- _Listed records_

= = =

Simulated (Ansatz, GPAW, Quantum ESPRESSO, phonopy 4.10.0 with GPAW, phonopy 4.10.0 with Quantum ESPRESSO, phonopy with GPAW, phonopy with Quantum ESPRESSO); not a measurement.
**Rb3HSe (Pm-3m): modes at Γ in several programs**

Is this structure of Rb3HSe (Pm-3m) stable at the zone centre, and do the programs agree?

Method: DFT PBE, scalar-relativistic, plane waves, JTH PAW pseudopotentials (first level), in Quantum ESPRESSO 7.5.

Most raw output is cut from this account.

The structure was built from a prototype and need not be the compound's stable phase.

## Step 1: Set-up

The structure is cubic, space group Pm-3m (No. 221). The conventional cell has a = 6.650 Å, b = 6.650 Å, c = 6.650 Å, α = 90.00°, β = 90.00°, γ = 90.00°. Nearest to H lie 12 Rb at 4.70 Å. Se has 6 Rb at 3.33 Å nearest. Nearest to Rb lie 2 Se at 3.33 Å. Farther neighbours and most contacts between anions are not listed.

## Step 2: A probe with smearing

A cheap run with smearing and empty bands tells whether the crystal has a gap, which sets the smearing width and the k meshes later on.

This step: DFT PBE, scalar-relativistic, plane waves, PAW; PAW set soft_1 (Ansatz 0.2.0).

= = =

- _Work instruction_
What's wanted here is every record, retyped exactly as shown above.

- _Written solution_
Simulated (Ansatz, GPAW, Quantum ESPRESSO, phonopy 4.10.0 with GPAW, phonopy 4.10.0 with Quantum ESPRESSO, phonopy with GPAW, phonopy with Quantum ESPRESSO); not a measurement.
**Rb3HSe (Pm-3m): modes at Γ in several programs**

Is this structure of Rb3HSe (Pm-3m) stable at the zone centre, and do the programs agree?

Method: DFT PBE, scalar-relativistic, plane waves, JTH PAW pseudopotentials (first level), in Quantum ESPRESSO 7.5.

Most raw output is cut from this account.

The structure was built from a prototype and need not be the compound's stable phase.

## Step 1: Set-up

The structure is cubic, space group Pm-3m (No. 221). The conventional cell has a = 6.650 Å, b = 6.650 Å, c = 6.650 Å, α = 90.00°, β = 90.00°, γ = 90.00°. Nearest to H lie 12 Rb at 4.70 Å. Se has 6 Rb at 3.33 Å nearest. Nearest to Rb lie 2 Se at 3.33 Å. Farther neighbours and most contacts between anions are not listed.

## Step 2: A probe with smearing

A cheap run with smearing and empty bands tells whether the crystal has a gap, which sets the smearing width and the k meshes later on.

This step: DFT PBE, scalar-relativistic, plane waves, PAW; PAW set soft_1 (Ansatz 0.2.0).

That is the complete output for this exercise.